**Assigned task:** Every record here needs to be written out again exactly.

**Material supplied:**
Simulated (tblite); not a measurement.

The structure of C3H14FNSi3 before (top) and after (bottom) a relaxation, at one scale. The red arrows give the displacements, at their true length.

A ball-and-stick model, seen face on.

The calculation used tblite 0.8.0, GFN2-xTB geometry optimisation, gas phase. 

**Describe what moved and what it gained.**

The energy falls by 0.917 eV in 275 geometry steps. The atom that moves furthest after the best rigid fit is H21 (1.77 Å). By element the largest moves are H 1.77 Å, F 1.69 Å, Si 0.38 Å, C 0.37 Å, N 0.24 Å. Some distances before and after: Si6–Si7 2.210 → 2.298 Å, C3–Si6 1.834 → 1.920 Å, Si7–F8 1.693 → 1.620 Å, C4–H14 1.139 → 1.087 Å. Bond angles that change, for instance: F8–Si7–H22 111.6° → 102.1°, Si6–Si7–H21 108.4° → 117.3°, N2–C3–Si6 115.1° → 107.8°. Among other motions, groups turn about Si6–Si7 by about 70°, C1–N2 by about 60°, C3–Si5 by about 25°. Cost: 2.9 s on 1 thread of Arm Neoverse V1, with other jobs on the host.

**Result:**
Simulated (tblite); not a measurement.

The structure of C3H14FNSi3 before (top) and after (bottom) a relaxation, at one scale. The red arrows give the displacements, at their true length.

A ball-and-stick model, seen face on.

The calculation used tblite 0.8.0, GFN2-xTB geometry optimisation, gas phase. 

**Describe what moved and what it gained.**

The energy falls by 0.917 eV in 275 geometry steps. The atom that moves furthest after the best rigid fit is H21 (1.77 Å). By element the largest moves are H 1.77 Å, F 1.69 Å, Si 0.38 Å, C 0.37 Å, N 0.24 Å. Some distances before and after: Si6–Si7 2.210 → 2.298 Å, C3–Si6 1.834 → 1.920 Å, Si7–F8 1.693 → 1.620 Å, C4–H14 1.139 → 1.087 Å. Bond angles that change, for instance: F8–Si7–H22 111.6° → 102.1°, Si6–Si7–H21 108.4° → 117.3°, N2–C3–Si6 115.1° → 107.8°. Among other motions, groups turn about Si6–Si7 by about 70°, C1–N2 by about 60°, C3–Si5 by about 25°. Cost: 2.9 s on 1 thread of Arm Neoverse V1, with other jobs on the host.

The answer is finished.